A word-for-word restatement of the listing is the only acceptable answer.

###

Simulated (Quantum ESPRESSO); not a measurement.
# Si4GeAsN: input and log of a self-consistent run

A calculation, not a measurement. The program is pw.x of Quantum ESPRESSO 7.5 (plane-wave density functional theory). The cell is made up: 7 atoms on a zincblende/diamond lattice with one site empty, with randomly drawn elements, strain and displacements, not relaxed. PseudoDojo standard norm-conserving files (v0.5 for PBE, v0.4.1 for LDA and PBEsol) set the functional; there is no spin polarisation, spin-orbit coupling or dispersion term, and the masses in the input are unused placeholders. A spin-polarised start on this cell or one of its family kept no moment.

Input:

###

◆ Answer box ◆
Simulated (Quantum ESPRESSO); not a measurement.
# Si4GeAsN: input and log of a self-consistent run

A calculation, not a measurement. The program is pw.x of Quantum ESPRESSO 7.5 (plane-wave density functional theory). The cell is made up: 7 atoms on a zincblende/diamond lattice with one site empty, with randomly drawn elements, strain and displacements, not relaxed. PseudoDojo standard norm-conserving files (v0.5 for PBE, v0.4.1 for LDA and PBEsol) set the functional; there is no spin polarisation, spin-orbit coupling or dispersion term, and the masses in the input are unused placeholders. A spin-polarised start on this cell or one of its family kept no moment.

Input:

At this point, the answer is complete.